■ DATA EXTRACT
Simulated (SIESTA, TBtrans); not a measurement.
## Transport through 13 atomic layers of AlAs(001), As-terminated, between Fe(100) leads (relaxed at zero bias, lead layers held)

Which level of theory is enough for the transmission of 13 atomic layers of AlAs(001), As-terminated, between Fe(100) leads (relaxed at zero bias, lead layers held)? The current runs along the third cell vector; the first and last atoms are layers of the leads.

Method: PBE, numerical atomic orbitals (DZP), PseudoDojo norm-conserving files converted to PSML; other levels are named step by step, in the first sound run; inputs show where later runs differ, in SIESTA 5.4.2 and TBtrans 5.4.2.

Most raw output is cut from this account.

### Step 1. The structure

■ WORK ITEM
Word for word, repeat every record.

■ RESPONSE BOX
Simulated (SIESTA, TBtrans); not a measurement.
## Transport through 13 atomic layers of AlAs(001), As-terminated, between Fe(100) leads (relaxed at zero bias, lead layers held)

Which level of theory is enough for the transmission of 13 atomic layers of AlAs(001), As-terminated, between Fe(100) leads (relaxed at zero bias, lead layers held)? The current runs along the third cell vector; the first and last atoms are layers of the leads.

Method: PBE, numerical atomic orbitals (DZP), PseudoDojo norm-conserving files converted to PSML; other levels are named step by step, in the first sound run; inputs show where later runs differ, in SIESTA 5.4.2 and TBtrans 5.4.2.

Most raw output is cut from this account.

### Step 1. The structure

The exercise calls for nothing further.